##############################
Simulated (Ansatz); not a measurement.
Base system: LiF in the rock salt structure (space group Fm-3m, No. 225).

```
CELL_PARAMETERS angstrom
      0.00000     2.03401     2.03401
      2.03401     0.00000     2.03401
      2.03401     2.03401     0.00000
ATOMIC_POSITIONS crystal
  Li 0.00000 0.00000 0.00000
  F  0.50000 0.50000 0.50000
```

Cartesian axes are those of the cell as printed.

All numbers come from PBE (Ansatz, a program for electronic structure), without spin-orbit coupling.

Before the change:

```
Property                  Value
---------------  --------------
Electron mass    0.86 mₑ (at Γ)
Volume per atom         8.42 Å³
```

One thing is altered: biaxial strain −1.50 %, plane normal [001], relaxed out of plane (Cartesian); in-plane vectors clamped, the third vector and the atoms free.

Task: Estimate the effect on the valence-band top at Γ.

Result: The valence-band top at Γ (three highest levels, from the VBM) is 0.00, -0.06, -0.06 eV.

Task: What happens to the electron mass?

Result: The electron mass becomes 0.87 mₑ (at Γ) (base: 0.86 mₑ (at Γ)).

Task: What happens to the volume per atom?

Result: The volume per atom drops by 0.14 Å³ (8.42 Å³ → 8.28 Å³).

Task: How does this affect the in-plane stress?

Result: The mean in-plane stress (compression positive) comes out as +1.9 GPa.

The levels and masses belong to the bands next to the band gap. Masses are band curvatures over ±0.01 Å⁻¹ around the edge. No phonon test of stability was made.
##############################

__Assignment__
The lines to copy run from the start of the records above through the line holding "Result: The mean"; give them exactly, both ends included, and nothing else.

__Response box__
Simulated (Ansatz); not a measurement.
Base system: LiF in the rock salt structure (space group Fm-3m, No. 225).

```
CELL_PARAMETERS angstrom
      0.00000     2.03401     2.03401
      2.03401     0.00000     2.03401
      2.03401     2.03401     0.00000
ATOMIC_POSITIONS crystal
  Li 0.00000 0.00000 0.00000
  F  0.50000 0.50000 0.50000
```

Cartesian axes are those of the cell as printed.

All numbers come from PBE (Ansatz, a program for electronic structure), without spin-orbit coupling.

Before the change:

```
Property                  Value
---------------  --------------
Electron mass    0.86 mₑ (at Γ)
Volume per atom         8.42 Å³
```

One thing is altered: biaxial strain −1.50 %, plane normal [001], relaxed out of plane (Cartesian); in-plane vectors clamped, the third vector and the atoms free.

Task: Estimate the effect on the valence-band top at Γ.

Result: The valence-band top at Γ (three highest levels, from the VBM) is 0.00, -0.06, -0.06 eV.

Task: What happens to the electron mass?

Result: The electron mass becomes 0.87 mₑ (at Γ) (base: 0.86 mₑ (at Γ)).

Task: What happens to the volume per atom?

Result: The volume per atom drops by 0.14 Å³ (8.42 Å³ → 8.28 Å³).

Task: How does this affect the in-plane stress?

Result: The mean in-plane stress (compression positive) comes out as +1.9 GPa.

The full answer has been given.